SUPPLIED RECORDS:
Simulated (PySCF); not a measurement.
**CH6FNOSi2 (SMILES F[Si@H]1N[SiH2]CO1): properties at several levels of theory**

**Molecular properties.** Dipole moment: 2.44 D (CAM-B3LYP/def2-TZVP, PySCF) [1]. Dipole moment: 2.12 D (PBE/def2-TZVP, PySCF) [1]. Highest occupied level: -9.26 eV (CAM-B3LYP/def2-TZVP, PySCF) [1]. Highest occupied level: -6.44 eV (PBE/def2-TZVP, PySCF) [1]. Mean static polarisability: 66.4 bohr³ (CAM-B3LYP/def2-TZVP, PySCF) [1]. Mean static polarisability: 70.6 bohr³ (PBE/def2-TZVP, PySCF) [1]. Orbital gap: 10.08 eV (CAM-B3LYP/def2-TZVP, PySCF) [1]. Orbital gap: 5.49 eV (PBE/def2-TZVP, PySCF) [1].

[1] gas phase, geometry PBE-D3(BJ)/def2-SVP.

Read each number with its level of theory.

ASSIGNED TASK: Exact copies of the lines from the start of the data up to the line holding "[1] gas phase, geometry PBE-D3(BJ)/def2-SVP.", both included, are all that is needed.

WRITTEN SOLUTION:
Simulated (PySCF); not a measurement.
**CH6FNOSi2 (SMILES F[Si@H]1N[SiH2]CO1): properties at several levels of theory**

**Molecular properties.** Dipole moment: 2.44 D (CAM-B3LYP/def2-TZVP, PySCF) [1]. Dipole moment: 2.12 D (PBE/def2-TZVP, PySCF) [1]. Highest occupied level: -9.26 eV (CAM-B3LYP/def2-TZVP, PySCF) [1]. Highest occupied level: -6.44 eV (PBE/def2-TZVP, PySCF) [1]. Mean static polarisability: 66.4 bohr³ (CAM-B3LYP/def2-TZVP, PySCF) [1]. Mean static polarisability: 70.6 bohr³ (PBE/def2-TZVP, PySCF) [1]. Orbital gap: 10.08 eV (CAM-B3LYP/def2-TZVP, PySCF) [1]. Orbital gap: 5.49 eV (PBE/def2-TZVP, PySCF) [1].

[1] gas phase, geometry PBE-D3(BJ)/def2-SVP.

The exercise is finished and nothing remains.